+++ Entries shown
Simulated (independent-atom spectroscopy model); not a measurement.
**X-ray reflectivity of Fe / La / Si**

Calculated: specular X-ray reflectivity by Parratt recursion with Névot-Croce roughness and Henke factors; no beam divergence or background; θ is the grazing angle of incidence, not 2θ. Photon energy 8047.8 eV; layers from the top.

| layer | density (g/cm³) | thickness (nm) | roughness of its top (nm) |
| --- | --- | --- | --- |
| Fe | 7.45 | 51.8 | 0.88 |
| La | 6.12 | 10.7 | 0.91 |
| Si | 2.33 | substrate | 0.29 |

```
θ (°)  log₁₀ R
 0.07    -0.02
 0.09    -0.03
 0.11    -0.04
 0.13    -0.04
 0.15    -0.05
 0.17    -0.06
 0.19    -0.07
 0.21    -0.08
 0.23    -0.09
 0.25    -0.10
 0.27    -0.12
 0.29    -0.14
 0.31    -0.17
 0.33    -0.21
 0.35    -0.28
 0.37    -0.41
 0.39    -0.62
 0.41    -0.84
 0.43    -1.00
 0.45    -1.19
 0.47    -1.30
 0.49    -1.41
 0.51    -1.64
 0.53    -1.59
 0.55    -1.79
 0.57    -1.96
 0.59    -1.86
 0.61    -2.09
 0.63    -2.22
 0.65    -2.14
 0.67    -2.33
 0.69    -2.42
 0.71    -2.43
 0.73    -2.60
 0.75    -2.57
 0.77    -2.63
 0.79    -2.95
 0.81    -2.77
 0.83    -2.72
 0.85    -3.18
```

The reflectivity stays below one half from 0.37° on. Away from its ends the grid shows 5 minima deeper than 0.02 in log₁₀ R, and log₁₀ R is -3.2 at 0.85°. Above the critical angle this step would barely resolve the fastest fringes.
++++++

Transcribe only the lines from the beginning of the entries to the line with "Fe / La / Si**", inclusive, exactly as written.

## Expected answer
Simulated (independent-atom spectroscopy model); not a measurement.
**X-ray reflectivity of Fe / La / Si**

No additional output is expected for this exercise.